EXERCISE:
Repeat every entry in full. Match each line exactly.

··· EXERCISE DATA ···

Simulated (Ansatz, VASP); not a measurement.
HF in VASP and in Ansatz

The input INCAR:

···

WRITTEN SOLUTION:
Simulated (Ansatz, VASP); not a measurement.
HF in VASP and in Ansatz

The input INCAR:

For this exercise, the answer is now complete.